==========

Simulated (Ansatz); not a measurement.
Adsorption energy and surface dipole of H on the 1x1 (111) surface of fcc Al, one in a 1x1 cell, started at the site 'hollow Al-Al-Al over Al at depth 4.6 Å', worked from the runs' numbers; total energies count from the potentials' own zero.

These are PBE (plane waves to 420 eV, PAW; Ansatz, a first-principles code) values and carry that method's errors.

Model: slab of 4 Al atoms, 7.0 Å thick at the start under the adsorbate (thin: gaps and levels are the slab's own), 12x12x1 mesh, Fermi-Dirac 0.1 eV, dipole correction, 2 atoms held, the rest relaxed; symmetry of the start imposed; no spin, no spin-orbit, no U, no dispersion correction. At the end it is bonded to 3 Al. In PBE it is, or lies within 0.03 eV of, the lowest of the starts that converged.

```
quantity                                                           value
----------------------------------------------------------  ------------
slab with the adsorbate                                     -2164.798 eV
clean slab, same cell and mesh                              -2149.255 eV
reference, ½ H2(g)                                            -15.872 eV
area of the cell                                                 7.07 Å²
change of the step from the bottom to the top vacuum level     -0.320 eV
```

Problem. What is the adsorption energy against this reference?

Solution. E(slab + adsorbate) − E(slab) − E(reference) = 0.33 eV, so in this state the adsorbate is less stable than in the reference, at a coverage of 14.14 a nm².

==========

All that belongs in the answer is the lines from the start of the entries above through the line containing "These are PBE", each given exactly.

Simulated (Ansatz); not a measurement.
Adsorption energy and surface dipole of H on the 1x1 (111) surface of fcc Al, one in a 1x1 cell, started at the site 'hollow Al-Al-Al over Al at depth 4.6 Å', worked from the runs' numbers; total energies count from the potentials' own zero.

These are PBE (plane waves to 420 eV, PAW; Ansatz, a first-principles code) values and carry that method's errors.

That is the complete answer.